» **WORK TASK**
Output all of the records exactly, word for word.

» **EXTRACTED ENTRIES**

◇ ◇ ◇ ◇

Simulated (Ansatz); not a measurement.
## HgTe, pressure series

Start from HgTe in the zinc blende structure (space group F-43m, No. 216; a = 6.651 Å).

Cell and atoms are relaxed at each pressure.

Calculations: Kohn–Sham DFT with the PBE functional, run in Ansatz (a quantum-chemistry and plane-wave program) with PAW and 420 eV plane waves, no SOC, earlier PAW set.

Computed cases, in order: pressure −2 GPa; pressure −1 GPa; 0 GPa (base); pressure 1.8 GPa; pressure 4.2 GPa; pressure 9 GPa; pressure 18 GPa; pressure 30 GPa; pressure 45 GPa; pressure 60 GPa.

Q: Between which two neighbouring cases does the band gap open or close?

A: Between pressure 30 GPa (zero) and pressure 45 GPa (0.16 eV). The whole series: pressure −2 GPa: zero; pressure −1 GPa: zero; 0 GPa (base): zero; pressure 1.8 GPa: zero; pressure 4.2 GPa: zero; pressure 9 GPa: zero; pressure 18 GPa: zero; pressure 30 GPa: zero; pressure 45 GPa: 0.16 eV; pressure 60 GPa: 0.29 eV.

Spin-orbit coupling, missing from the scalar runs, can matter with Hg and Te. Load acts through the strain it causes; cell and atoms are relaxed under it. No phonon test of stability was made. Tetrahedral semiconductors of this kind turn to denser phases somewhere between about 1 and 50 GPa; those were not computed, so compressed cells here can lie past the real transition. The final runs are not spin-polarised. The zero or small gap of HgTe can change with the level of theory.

◇ ◇ ◇ ◇

» **SOLUTION**
Simulated (Ansatz); not a measurement.
## HgTe, pressure series

Start from HgTe in the zinc blende structure (space group F-43m, No. 216; a = 6.651 Å).

Cell and atoms are relaxed at each pressure.

Calculations: Kohn–Sham DFT with the PBE functional, run in Ansatz (a quantum-chemistry and plane-wave program) with PAW and 420 eV plane waves, no SOC, earlier PAW set.

Computed cases, in order: pressure −2 GPa; pressure −1 GPa; 0 GPa (base); pressure 1.8 GPa; pressure 4.2 GPa; pressure 9 GPa; pressure 18 GPa; pressure 30 GPa; pressure 45 GPa; pressure 60 GPa.

Q: Between which two neighbouring cases does the band gap open or close?

A: Between pressure 30 GPa (zero) and pressure 45 GPa (0.16 eV). The whole series: pressure −2 GPa: zero; pressure −1 GPa: zero; 0 GPa (base): zero; pressure 1.8 GPa: zero; pressure 4.2 GPa: zero; pressure 9 GPa: zero; pressure 18 GPa: zero; pressure 30 GPa: zero; pressure 45 GPa: 0.16 eV; pressure 60 GPa: 0.29 eV.

Spin-orbit coupling, missing from the scalar runs, can matter with Hg and Te. Load acts through the strain it causes; cell and atoms are relaxed under it. No phonon test of stability was made. Tetrahedral semiconductors of this kind turn to denser phases somewhere between about 1 and 50 GPa; those were not computed, so compressed cells here can lie past the real transition. The final runs are not spin-polarised. The zero or small gap of HgTe can change with the level of theory.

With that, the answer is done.